_Work request_
A complete, word-for-word restatement of the entries is needed.

_Information given_
============

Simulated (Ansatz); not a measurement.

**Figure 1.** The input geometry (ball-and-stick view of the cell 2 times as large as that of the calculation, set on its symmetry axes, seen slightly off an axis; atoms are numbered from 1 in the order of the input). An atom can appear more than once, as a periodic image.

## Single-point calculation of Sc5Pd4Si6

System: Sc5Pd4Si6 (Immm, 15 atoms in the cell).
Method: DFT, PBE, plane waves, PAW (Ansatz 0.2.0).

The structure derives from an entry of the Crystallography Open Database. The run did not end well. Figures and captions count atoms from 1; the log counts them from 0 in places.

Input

============

_Task response_
Simulated (Ansatz); not a measurement.

**Figure 1.** The input geometry (ball-and-stick view of the cell 2 times as large as that of the calculation, set on its symmetry axes, seen slightly off an axis; atoms are numbered from 1 in the order of the input). An atom can appear more than once, as a periodic image.

## Single-point calculation of Sc5Pd4Si6

System: Sc5Pd4Si6 (Immm, 15 atoms in the cell).
Method: DFT, PBE, plane waves, PAW (Ansatz 0.2.0).

The structure derives from an entry of the Crystallography Open Database. The run did not end well. Figures and captions count atoms from 1; the log counts them from 0 in places.

Input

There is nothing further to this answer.